#### [RECORD SET]
▼

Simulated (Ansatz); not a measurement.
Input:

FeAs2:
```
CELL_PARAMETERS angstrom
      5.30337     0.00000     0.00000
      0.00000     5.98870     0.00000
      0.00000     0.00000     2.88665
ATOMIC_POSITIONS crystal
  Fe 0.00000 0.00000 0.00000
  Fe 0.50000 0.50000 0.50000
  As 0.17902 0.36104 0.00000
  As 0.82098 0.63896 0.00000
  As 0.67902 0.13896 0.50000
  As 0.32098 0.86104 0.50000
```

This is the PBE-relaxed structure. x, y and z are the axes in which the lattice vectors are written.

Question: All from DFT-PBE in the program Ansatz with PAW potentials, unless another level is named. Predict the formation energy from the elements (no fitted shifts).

▲

#### [WORK TASK]
Every entry above should be given again exactly as shown.

#### [ANSWER BOX]
Simulated (Ansatz); not a measurement.
Input:

FeAs2:
```
CELL_PARAMETERS angstrom
      5.30337     0.00000     0.00000
      0.00000     5.98870     0.00000
      0.00000     0.00000     2.88665
ATOMIC_POSITIONS crystal
  Fe 0.00000 0.00000 0.00000
  Fe 0.50000 0.50000 0.50000
  As 0.17902 0.36104 0.00000
  As 0.82098 0.63896 0.00000
  As 0.67902 0.13896 0.50000
  As 0.32098 0.86104 0.50000
```

This is the PBE-relaxed structure. x, y and z are the axes in which the lattice vectors are written.

Question: All from DFT-PBE in the program Ansatz with PAW potentials, unless another level is named. Predict the formation energy from the elements (no fitted shifts).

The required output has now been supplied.